[Required action]: Copy out the listing beneath, missing nothing.

[Supplied records]:
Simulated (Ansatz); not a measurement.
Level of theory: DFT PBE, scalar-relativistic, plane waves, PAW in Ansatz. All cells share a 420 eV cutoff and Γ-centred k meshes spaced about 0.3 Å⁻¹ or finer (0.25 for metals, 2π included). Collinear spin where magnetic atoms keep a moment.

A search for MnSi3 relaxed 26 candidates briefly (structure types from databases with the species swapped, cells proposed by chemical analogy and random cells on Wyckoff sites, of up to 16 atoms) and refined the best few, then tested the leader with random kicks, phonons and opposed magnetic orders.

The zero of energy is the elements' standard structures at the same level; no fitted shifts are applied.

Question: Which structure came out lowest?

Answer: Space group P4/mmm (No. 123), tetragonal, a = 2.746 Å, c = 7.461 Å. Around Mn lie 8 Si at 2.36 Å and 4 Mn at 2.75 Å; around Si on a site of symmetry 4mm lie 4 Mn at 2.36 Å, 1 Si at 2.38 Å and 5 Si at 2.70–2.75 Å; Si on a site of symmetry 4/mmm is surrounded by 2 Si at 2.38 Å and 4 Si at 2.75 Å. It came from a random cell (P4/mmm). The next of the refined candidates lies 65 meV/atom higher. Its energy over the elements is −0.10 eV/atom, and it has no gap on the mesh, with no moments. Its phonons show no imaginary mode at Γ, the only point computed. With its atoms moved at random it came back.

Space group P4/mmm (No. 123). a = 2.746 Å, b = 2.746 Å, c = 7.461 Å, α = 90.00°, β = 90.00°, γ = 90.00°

[Answer space]:
Simulated (Ansatz); not a measurement.
Level of theory: DFT PBE, scalar-relativistic, plane waves, PAW in Ansatz. All cells share a 420 eV cutoff and Γ-centred k meshes spaced about 0.3 Å⁻¹ or finer (0.25 for metals, 2π included). Collinear spin where magnetic atoms keep a moment.

A search for MnSi3 relaxed 26 candidates briefly (structure types from databases with the species swapped, cells proposed by chemical analogy and random cells on Wyckoff sites, of up to 16 atoms) and refined the best few, then tested the leader with random kicks, phonons and opposed magnetic orders.

The zero of energy is the elements' standard structures at the same level; no fitted shifts are applied.

Question: Which structure came out lowest?

Answer: Space group P4/mmm (No. 123), tetragonal, a = 2.746 Å, c = 7.461 Å. Around Mn lie 8 Si at 2.36 Å and 4 Mn at 2.75 Å; around Si on a site of symmetry 4mm lie 4 Mn at 2.36 Å, 1 Si at 2.38 Å and 5 Si at 2.70–2.75 Å; Si on a site of symmetry 4/mmm is surrounded by 2 Si at 2.38 Å and 4 Si at 2.75 Å. It came from a random cell (P4/mmm). The next of the refined candidates lies 65 meV/atom higher. Its energy over the elements is −0.10 eV/atom, and it has no gap on the mesh, with no moments. Its phonons show no imaginary mode at Γ, the only point computed. With its atoms moved at random it came back.

Space group P4/mmm (No. 123). a = 2.746 Å, b = 2.746 Å, c = 7.461 Å, α = 90.00°, β = 90.00°, γ = 90.00°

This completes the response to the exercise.